BEGIN Information provided

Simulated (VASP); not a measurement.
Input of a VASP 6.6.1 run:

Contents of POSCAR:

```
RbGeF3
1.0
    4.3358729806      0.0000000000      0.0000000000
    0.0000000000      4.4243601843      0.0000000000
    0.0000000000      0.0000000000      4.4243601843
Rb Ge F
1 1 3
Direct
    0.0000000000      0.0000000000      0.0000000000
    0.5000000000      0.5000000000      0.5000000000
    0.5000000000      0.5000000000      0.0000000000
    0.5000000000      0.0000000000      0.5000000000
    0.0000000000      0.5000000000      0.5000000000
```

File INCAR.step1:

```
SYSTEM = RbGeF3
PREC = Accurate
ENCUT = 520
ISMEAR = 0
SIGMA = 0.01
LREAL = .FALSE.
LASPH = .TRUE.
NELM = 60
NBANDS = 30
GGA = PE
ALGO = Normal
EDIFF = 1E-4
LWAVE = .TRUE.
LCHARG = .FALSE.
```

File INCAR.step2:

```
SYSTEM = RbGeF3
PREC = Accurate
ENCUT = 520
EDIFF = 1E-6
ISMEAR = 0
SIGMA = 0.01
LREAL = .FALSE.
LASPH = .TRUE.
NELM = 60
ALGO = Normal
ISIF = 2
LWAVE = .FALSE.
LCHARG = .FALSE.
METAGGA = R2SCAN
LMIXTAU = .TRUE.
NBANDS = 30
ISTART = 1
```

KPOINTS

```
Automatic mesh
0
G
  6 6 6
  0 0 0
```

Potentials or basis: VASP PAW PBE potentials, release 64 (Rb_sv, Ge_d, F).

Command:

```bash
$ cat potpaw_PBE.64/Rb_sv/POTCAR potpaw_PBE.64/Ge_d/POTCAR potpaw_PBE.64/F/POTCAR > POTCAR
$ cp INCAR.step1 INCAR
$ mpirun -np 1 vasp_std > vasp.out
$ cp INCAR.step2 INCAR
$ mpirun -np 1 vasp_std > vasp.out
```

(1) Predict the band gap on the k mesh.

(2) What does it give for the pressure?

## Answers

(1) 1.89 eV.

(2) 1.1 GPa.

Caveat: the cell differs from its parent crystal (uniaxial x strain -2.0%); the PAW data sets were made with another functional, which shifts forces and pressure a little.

END Information provided

What you retype should run from the first line of the entries above through the line containing "(2) 1.1 GPa.", exactly and in full.

Simulated (VASP); not a measurement.
Input of a VASP 6.6.1 run:

Contents of POSCAR:

```
RbGeF3
1.0
    4.3358729806      0.0000000000      0.0000000000
    0.0000000000      4.4243601843      0.0000000000
    0.0000000000      0.0000000000      4.4243601843
Rb Ge F
1 1 3
Direct
    0.0000000000      0.0000000000      0.0000000000
    0.5000000000      0.5000000000      0.5000000000
    0.5000000000      0.5000000000      0.0000000000
    0.5000000000      0.0000000000      0.5000000000
    0.0000000000      0.5000000000      0.5000000000
```

File INCAR.step1:

```
SYSTEM = RbGeF3
PREC = Accurate
ENCUT = 520
ISMEAR = 0
SIGMA = 0.01
LREAL = .FALSE.
LASPH = .TRUE.
NELM = 60
NBANDS = 30
GGA = PE
ALGO = Normal
EDIFF = 1E-4
LWAVE = .TRUE.
LCHARG = .FALSE.
```

File INCAR.step2:

```
SYSTEM = RbGeF3
PREC = Accurate
ENCUT = 520
EDIFF = 1E-6
ISMEAR = 0
SIGMA = 0.01
LREAL = .FALSE.
LASPH = .TRUE.
NELM = 60
ALGO = Normal
ISIF = 2
LWAVE = .FALSE.
LCHARG = .FALSE.
METAGGA = R2SCAN
LMIXTAU = .TRUE.
NBANDS = 30
ISTART = 1
```

KPOINTS

```
Automatic mesh
0
G
  6 6 6
  0 0 0
```

Potentials or basis: VASP PAW PBE potentials, release 64 (Rb_sv, Ge_d, F).

Command:

```bash
$ cat potpaw_PBE.64/Rb_sv/POTCAR potpaw_PBE.64/Ge_d/POTCAR potpaw_PBE.64/F/POTCAR > POTCAR
$ cp INCAR.step1 INCAR
$ mpirun -np 1 vasp_std > vasp.out
$ cp INCAR.step2 INCAR
$ mpirun -np 1 vasp_std > vasp.out
```

(1) Predict the band gap on the k mesh.

(2) What does it give for the pressure?

## Answers

(1) 1.89 eV.

(2) 1.1 GPa.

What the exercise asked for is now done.